## REQUIRED ACTION
Nothing other than an exact copy of the records should be returned.

*-*-*

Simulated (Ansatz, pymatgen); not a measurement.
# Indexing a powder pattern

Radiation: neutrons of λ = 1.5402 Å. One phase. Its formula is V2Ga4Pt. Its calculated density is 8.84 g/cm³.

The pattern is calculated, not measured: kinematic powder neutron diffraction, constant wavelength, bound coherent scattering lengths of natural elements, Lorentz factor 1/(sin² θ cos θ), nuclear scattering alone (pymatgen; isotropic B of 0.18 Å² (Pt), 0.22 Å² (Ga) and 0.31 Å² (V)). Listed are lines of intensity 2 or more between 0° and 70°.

*-*-*

## RESPONSE AREA
Simulated (Ansatz, pymatgen); not a measurement.
# Indexing a powder pattern

Radiation: neutrons of λ = 1.5402 Å. One phase. Its formula is V2Ga4Pt. Its calculated density is 8.84 g/cm³.

The pattern is calculated, not measured: kinematic powder neutron diffraction, constant wavelength, bound coherent scattering lengths of natural elements, Lorentz factor 1/(sin² θ cos θ), nuclear scattering alone (pymatgen; isotropic B of 0.18 Å² (Pt), 0.22 Å² (Ga) and 0.31 Å² (V)). Listed are lines of intensity 2 or more between 0° and 70°.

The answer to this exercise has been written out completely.